..............................
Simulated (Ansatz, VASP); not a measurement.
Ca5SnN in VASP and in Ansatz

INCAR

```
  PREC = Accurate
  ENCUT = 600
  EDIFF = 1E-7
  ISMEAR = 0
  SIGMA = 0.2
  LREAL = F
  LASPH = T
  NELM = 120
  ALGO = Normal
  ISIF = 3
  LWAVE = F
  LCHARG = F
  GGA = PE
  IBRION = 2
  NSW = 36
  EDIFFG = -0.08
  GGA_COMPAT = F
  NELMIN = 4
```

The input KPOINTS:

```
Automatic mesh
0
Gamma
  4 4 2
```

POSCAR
..............................

(Work instruction)
All entries above should be duplicated exactly, none omitted.

(Expected answer)
Simulated (Ansatz, VASP); not a measurement.
Ca5SnN in VASP and in Ansatz

INCAR

```
  PREC = Accurate
  ENCUT = 600
  EDIFF = 1E-7
  ISMEAR = 0
  SIGMA = 0.2
  LREAL = F
  LASPH = T
  NELM = 120
  ALGO = Normal
  ISIF = 3
  LWAVE = F
  LCHARG = F
  GGA = PE
  IBRION = 2
  NSW = 36
  EDIFFG = -0.08
  GGA_COMPAT = F
  NELMIN = 4
```

The input KPOINTS:

```
Automatic mesh
0
Gamma
  4 4 2
```

POSCAR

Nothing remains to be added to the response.